Work request:
From the first line of the material below to the line containing "[Logs are printed", repeat every line exactly and add nothing.

Given records:
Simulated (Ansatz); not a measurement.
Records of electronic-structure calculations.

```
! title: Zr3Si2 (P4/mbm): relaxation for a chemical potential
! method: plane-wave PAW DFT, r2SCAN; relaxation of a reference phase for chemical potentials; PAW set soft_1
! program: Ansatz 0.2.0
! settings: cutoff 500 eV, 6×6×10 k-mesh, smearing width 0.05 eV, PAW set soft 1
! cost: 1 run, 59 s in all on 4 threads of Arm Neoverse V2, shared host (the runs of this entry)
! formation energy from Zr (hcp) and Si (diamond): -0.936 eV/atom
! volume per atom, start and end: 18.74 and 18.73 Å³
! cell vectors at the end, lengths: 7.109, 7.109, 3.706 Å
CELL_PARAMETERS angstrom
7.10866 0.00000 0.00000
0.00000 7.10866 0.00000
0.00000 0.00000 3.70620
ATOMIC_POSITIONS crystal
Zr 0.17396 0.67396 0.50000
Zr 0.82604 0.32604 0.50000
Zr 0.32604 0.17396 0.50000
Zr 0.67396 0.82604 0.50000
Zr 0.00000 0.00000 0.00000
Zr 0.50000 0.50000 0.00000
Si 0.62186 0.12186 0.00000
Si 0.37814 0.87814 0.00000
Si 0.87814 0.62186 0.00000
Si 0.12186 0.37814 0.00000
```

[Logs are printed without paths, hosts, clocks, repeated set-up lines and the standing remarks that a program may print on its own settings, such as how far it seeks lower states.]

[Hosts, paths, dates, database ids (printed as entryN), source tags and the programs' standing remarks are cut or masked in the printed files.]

Reply:
Simulated (Ansatz); not a measurement.
Records of electronic-structure calculations.

```
! title: Zr3Si2 (P4/mbm): relaxation for a chemical potential
! method: plane-wave PAW DFT, r2SCAN; relaxation of a reference phase for chemical potentials; PAW set soft_1
! program: Ansatz 0.2.0
! settings: cutoff 500 eV, 6×6×10 k-mesh, smearing width 0.05 eV, PAW set soft 1
! cost: 1 run, 59 s in all on 4 threads of Arm Neoverse V2, shared host (the runs of this entry)
! formation energy from Zr (hcp) and Si (diamond): -0.936 eV/atom
! volume per atom, start and end: 18.74 and 18.73 Å³
! cell vectors at the end, lengths: 7.109, 7.109, 3.706 Å
CELL_PARAMETERS angstrom
7.10866 0.00000 0.00000
0.00000 7.10866 0.00000
0.00000 0.00000 3.70620
ATOMIC_POSITIONS crystal
Zr 0.17396 0.67396 0.50000
Zr 0.82604 0.32604 0.50000
Zr 0.32604 0.17396 0.50000
Zr 0.67396 0.82604 0.50000
Zr 0.00000 0.00000 0.00000
Zr 0.50000 0.50000 0.00000
Si 0.62186 0.12186 0.00000
Si 0.37814 0.87814 0.00000
Si 0.87814 0.62186 0.00000
Si 0.12186 0.37814 0.00000
```

[Logs are printed without paths, hosts, clocks, repeated set-up lines and the standing remarks that a program may print on its own settings, such as how far it seeks lower states.]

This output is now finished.